BRIEF
The full set of records needs to be retyped exactly.

PROVIDED RECORDS
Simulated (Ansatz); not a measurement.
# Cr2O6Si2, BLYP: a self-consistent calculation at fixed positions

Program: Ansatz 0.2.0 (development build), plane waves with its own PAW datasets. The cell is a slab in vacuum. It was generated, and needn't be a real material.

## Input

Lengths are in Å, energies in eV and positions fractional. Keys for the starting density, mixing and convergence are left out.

WRITTEN SOLUTION
Simulated (Ansatz); not a measurement.
# Cr2O6Si2, BLYP: a self-consistent calculation at fixed positions

Program: Ansatz 0.2.0 (development build), plane waves with its own PAW datasets. The cell is a slab in vacuum. It was generated, and needn't be a real material.

## Input

Lengths are in Å, energies in eV and positions fractional. Keys for the starting density, mixing and convergence are left out.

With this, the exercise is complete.